SUPPLIED RECORDS Start Marker

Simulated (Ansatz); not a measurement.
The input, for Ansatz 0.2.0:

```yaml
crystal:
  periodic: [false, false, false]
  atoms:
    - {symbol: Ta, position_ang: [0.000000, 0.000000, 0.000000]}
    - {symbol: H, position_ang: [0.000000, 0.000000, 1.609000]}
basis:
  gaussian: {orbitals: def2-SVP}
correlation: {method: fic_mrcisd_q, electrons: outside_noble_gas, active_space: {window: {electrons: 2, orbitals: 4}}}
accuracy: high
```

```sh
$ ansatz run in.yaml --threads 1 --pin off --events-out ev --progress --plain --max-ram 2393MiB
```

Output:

SUPPLIED RECORDS End Marker

- [WORK ITEM] Going through the material above, reproduce every line exactly.

- [WRITTEN RESPONSE]
Simulated (Ansatz); not a measurement.
The input, for Ansatz 0.2.0:

```yaml
crystal:
  periodic: [false, false, false]
  atoms:
    - {symbol: Ta, position_ang: [0.000000, 0.000000, 0.000000]}
    - {symbol: H, position_ang: [0.000000, 0.000000, 1.609000]}
basis:
  gaussian: {orbitals: def2-SVP}
correlation: {method: fic_mrcisd_q, electrons: outside_noble_gas, active_space: {window: {electrons: 2, orbitals: 4}}}
accuracy: high
```

```sh
$ ansatz run in.yaml --threads 1 --pin off --events-out ev --progress --plain --max-ram 2393MiB
```

Output:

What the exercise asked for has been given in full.